** BRIEF **
Provide an exact copy of the lines from the beginning of the records through the line that includes "[Logs are printed", and of no others.

** INFORMATION SUPPLIED **
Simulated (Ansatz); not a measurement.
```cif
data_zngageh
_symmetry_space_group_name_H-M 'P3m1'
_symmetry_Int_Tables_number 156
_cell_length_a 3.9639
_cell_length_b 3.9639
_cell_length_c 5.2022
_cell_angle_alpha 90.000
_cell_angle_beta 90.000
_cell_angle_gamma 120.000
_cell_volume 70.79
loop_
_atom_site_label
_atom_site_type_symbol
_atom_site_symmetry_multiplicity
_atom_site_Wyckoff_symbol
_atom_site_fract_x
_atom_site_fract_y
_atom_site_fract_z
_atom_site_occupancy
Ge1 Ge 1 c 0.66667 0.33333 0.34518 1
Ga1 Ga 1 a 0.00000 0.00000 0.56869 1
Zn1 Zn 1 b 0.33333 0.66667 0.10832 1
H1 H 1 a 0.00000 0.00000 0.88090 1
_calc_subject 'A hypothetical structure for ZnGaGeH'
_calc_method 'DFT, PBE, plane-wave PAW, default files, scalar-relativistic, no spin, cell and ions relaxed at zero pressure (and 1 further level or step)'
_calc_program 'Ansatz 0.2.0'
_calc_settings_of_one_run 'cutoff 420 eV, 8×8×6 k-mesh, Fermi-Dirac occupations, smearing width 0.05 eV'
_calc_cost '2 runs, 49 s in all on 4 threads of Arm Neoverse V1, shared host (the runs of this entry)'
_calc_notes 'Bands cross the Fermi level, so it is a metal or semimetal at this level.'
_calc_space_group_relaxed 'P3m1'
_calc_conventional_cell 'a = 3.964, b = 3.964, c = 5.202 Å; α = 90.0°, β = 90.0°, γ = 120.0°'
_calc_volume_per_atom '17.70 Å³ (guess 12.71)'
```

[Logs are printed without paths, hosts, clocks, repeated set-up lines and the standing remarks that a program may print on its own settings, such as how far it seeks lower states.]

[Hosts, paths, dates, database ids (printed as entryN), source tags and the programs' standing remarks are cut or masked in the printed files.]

** ANSWER SPACE **
Simulated (Ansatz); not a measurement.
```cif
data_zngageh
_symmetry_space_group_name_H-M 'P3m1'
_symmetry_Int_Tables_number 156
_cell_length_a 3.9639
_cell_length_b 3.9639
_cell_length_c 5.2022
_cell_angle_alpha 90.000
_cell_angle_beta 90.000
_cell_angle_gamma 120.000
_cell_volume 70.79
loop_
_atom_site_label
_atom_site_type_symbol
_atom_site_symmetry_multiplicity
_atom_site_Wyckoff_symbol
_atom_site_fract_x
_atom_site_fract_y
_atom_site_fract_z
_atom_site_occupancy
Ge1 Ge 1 c 0.66667 0.33333 0.34518 1
Ga1 Ga 1 a 0.00000 0.00000 0.56869 1
Zn1 Zn 1 b 0.33333 0.66667 0.10832 1
H1 H 1 a 0.00000 0.00000 0.88090 1
_calc_subject 'A hypothetical structure for ZnGaGeH'
_calc_method 'DFT, PBE, plane-wave PAW, default files, scalar-relativistic, no spin, cell and ions relaxed at zero pressure (and 1 further level or step)'
_calc_program 'Ansatz 0.2.0'
_calc_settings_of_one_run 'cutoff 420 eV, 8×8×6 k-mesh, Fermi-Dirac occupations, smearing width 0.05 eV'
_calc_cost '2 runs, 49 s in all on 4 threads of Arm Neoverse V1, shared host (the runs of this entry)'
_calc_notes 'Bands cross the Fermi level, so it is a metal or semimetal at this level.'
_calc_space_group_relaxed 'P3m1'
_calc_conventional_cell 'a = 3.964, b = 3.964, c = 5.202 Å; α = 90.0°, β = 90.0°, γ = 120.0°'
_calc_volume_per_atom '17.70 Å³ (guess 12.71)'
```

[Logs are printed without paths, hosts, clocks, repeated set-up lines and the standing remarks that a program may print on its own settings, such as how far it seeks lower states.]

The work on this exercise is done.